Entries shown ▸
- Opening Delimiter -

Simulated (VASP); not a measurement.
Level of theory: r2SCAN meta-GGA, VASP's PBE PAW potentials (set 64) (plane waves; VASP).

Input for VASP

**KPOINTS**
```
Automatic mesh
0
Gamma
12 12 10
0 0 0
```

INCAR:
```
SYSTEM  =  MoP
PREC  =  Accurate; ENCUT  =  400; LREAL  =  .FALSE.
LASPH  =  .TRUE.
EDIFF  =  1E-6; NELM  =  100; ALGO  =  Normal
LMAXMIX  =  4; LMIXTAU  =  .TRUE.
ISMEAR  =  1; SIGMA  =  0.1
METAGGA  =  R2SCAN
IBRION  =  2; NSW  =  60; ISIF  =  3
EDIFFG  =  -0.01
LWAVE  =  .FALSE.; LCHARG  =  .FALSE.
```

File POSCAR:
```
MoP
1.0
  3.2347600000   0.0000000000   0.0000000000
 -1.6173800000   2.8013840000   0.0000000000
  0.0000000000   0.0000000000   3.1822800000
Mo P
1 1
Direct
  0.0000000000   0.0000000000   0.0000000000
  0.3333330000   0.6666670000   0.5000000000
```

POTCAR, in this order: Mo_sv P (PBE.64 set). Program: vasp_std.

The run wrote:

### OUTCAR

- Closing Delimiter -

Work request ▸
Each line of the data must be written out exactly as it appears.

Task result ▸
Simulated (VASP); not a measurement.
Level of theory: r2SCAN meta-GGA, VASP's PBE PAW potentials (set 64) (plane waves; VASP).

Input for VASP

**KPOINTS**
```
Automatic mesh
0
Gamma
12 12 10
0 0 0
```

INCAR:
```
SYSTEM  =  MoP
PREC  =  Accurate; ENCUT  =  400; LREAL  =  .FALSE.
LASPH  =  .TRUE.
EDIFF  =  1E-6; NELM  =  100; ALGO  =  Normal
LMAXMIX  =  4; LMIXTAU  =  .TRUE.
ISMEAR  =  1; SIGMA  =  0.1
METAGGA  =  R2SCAN
IBRION  =  2; NSW  =  60; ISIF  =  3
EDIFFG  =  -0.01
LWAVE  =  .FALSE.; LCHARG  =  .FALSE.
```

File POSCAR:
```
MoP
1.0
  3.2347600000   0.0000000000   0.0000000000
 -1.6173800000   2.8013840000   0.0000000000
  0.0000000000   0.0000000000   3.1822800000
Mo P
1 1
Direct
  0.0000000000   0.0000000000   0.0000000000
  0.3333330000   0.6666670000   0.5000000000
```

POTCAR, in this order: Mo_sv P (PBE.64 set). Program: vasp_std.

The run wrote:

### OUTCAR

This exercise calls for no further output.